• _Work request_: Every line of the material is to be set down exactly as written.

##### Supplied records #####

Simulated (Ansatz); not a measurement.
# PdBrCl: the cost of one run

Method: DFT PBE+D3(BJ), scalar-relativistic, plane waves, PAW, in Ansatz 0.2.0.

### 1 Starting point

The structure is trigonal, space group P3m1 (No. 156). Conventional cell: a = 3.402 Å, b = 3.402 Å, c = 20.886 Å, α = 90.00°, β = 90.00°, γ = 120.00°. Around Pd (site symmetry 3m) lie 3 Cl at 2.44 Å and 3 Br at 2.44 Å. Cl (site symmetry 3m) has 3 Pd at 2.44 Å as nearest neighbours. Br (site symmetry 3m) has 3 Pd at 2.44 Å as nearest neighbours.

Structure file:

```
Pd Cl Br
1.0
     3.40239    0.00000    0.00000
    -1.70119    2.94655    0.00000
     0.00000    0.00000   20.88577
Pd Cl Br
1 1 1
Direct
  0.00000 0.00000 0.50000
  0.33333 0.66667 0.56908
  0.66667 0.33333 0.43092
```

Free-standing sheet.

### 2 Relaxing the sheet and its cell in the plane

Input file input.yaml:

#####

• _Expected answer_:
Simulated (Ansatz); not a measurement.
# PdBrCl: the cost of one run

Method: DFT PBE+D3(BJ), scalar-relativistic, plane waves, PAW, in Ansatz 0.2.0.

### 1 Starting point

The structure is trigonal, space group P3m1 (No. 156). Conventional cell: a = 3.402 Å, b = 3.402 Å, c = 20.886 Å, α = 90.00°, β = 90.00°, γ = 120.00°. Around Pd (site symmetry 3m) lie 3 Cl at 2.44 Å and 3 Br at 2.44 Å. Cl (site symmetry 3m) has 3 Pd at 2.44 Å as nearest neighbours. Br (site symmetry 3m) has 3 Pd at 2.44 Å as nearest neighbours.

Structure file:

```
Pd Cl Br
1.0
     3.40239    0.00000    0.00000
    -1.70119    2.94655    0.00000
     0.00000    0.00000   20.88577
Pd Cl Br
1 1 1
Direct
  0.00000 0.00000 0.50000
  0.33333 0.66667 0.56908
  0.66667 0.33333 0.43092
```

Free-standing sheet.

### 2 Relaxing the sheet and its cell in the plane

Input file input.yaml:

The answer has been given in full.